Work order →
Starting at the top of the records, output every line through the one that contains "### Read the history and describe the run.", keeping each exactly as it appears.

Exercise data →
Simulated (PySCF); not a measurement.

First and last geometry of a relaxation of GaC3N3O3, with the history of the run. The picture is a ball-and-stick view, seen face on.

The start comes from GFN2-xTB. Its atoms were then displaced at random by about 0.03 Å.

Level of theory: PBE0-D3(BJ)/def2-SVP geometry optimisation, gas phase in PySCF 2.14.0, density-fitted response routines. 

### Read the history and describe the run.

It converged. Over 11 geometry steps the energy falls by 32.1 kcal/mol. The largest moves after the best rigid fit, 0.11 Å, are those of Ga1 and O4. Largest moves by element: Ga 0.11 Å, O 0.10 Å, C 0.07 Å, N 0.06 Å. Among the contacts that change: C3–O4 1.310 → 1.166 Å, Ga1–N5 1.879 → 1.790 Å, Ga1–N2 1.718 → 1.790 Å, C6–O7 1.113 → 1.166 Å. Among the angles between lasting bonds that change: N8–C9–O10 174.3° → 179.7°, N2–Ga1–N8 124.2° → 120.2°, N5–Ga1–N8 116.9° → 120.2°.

Written solution →
Simulated (PySCF); not a measurement.

First and last geometry of a relaxation of GaC3N3O3, with the history of the run. The picture is a ball-and-stick view, seen face on.

The start comes from GFN2-xTB. Its atoms were then displaced at random by about 0.03 Å.

Level of theory: PBE0-D3(BJ)/def2-SVP geometry optimisation, gas phase in PySCF 2.14.0, density-fitted response routines. 

### Read the history and describe the run.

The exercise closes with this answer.